####
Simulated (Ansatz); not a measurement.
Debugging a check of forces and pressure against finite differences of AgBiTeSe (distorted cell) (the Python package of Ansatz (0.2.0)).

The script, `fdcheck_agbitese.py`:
####

Retype only this range exactly: the first line of the data through the line where "Debugging a check" appears.

Simulated (Ansatz); not a measurement.
Debugging a check of forces and pressure against finite differences of AgBiTeSe (distorted cell) (the Python package of Ansatz (0.2.0)).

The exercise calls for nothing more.